[Start of section]
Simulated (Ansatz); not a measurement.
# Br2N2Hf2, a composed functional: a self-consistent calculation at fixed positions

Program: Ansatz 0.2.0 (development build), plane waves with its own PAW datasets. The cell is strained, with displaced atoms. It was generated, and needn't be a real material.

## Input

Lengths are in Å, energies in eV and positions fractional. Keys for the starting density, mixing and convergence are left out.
[End of section]

> **Brief**:
Give back all the material, with each line exactly as it stands.

> **Expected answer**:
Simulated (Ansatz); not a measurement.
# Br2N2Hf2, a composed functional: a self-consistent calculation at fixed positions

Program: Ansatz 0.2.0 (development build), plane waves with its own PAW datasets. The cell is strained, with displaced atoms. It was generated, and needn't be a real material.

## Input

Lengths are in Å, energies in eV and positions fractional. Keys for the starting density, mixing and convergence are left out.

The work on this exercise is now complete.